Requirement: Starting with the line containing "Alike in both" and going on through the line containing "volume (Å³/atom): 26.15", return the lines of the data below exactly, and only those.

Top of Excerpted records
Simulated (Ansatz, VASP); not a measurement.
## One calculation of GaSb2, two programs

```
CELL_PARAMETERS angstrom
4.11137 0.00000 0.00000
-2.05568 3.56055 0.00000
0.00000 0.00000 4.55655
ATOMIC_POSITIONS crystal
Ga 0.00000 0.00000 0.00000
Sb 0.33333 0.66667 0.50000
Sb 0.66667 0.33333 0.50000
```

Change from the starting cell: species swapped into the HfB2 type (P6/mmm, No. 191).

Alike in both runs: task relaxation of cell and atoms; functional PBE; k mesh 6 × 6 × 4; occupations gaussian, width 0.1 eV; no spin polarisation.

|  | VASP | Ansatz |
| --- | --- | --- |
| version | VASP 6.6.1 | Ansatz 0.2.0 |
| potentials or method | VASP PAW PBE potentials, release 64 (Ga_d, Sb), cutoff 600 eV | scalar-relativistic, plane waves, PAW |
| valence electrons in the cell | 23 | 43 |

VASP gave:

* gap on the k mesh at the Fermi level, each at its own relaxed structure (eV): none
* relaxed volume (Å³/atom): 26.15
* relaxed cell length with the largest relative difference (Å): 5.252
Bottom of Excerpted records

Answer area:
Alike in both runs: task relaxation of cell and atoms; functional PBE; k mesh 6 × 6 × 4; occupations gaussian, width 0.1 eV; no spin polarisation.

|  | VASP | Ansatz |
| --- | --- | --- |
| version | VASP 6.6.1 | Ansatz 0.2.0 |
| potentials or method | VASP PAW PBE potentials, release 64 (Ga_d, Sb), cutoff 600 eV | scalar-relativistic, plane waves, PAW |
| valence electrons in the cell | 23 | 43 |

VASP gave:

* gap on the k mesh at the Fermi level, each at its own relaxed structure (eV): none
* relaxed volume (Å³/atom): 26.15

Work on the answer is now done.